** Opening DATA SECTION block **

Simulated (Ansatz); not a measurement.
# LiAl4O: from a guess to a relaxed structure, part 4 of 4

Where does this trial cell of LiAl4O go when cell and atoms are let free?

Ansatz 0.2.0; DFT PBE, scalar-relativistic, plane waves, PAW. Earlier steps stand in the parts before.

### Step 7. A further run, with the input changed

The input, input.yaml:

** Closing DATA SECTION block **

TASK ITEM => Please give the entries above again in full, exactly as written.

REPLY =>
Simulated (Ansatz); not a measurement.
# LiAl4O: from a guess to a relaxed structure, part 4 of 4

Where does this trial cell of LiAl4O go when cell and atoms are let free?

Ansatz 0.2.0; DFT PBE, scalar-relativistic, plane waves, PAW. Earlier steps stand in the parts before.

### Step 7. A further run, with the input changed

The input, input.yaml:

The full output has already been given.